* _DATASET ENTRIES_:
⁂
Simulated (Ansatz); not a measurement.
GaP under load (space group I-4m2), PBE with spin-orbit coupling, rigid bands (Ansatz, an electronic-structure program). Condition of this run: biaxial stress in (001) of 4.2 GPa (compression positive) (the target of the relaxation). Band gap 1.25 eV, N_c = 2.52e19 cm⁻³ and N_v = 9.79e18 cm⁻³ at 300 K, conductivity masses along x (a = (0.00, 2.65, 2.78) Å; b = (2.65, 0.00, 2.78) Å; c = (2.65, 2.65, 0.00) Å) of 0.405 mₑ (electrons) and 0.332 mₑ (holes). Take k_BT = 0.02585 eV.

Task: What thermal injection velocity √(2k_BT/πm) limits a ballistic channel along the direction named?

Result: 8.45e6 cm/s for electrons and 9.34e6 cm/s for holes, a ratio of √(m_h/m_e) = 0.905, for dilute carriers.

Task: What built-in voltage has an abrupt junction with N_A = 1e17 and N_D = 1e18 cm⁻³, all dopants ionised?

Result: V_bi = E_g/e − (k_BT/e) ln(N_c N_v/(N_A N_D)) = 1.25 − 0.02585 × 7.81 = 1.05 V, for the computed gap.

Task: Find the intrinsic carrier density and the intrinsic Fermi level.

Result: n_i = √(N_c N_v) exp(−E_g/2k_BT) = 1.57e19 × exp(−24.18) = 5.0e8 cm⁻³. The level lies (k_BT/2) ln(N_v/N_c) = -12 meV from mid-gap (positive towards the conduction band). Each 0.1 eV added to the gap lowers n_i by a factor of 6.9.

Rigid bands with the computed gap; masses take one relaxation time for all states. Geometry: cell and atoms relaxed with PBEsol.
⁂

* _ASSIGNMENT_: In the entries above, find the line with "Task: What built-in" and the line with "Result: n_i = √(N_c", then restate word for word both of them and every line between, with nothing more.

* _PROBLEM SOLUTION_:
Task: What built-in voltage has an abrupt junction with N_A = 1e17 and N_D = 1e18 cm⁻³, all dopants ionised?

Result: V_bi = E_g/e − (k_BT/e) ln(N_c N_v/(N_A N_D)) = 1.25 − 0.02585 × 7.81 = 1.05 V, for the computed gap.

Task: Find the intrinsic carrier density and the intrinsic Fermi level.

Result: n_i = √(N_c N_v) exp(−E_g/2k_BT) = 1.57e19 × exp(−24.18) = 5.0e8 cm⁻³. The level lies (k_BT/2) ln(N_v/N_c) = -12 meV from mid-gap (positive towards the conduction band). Each 0.1 eV added to the gap lowers n_i by a factor of 6.9.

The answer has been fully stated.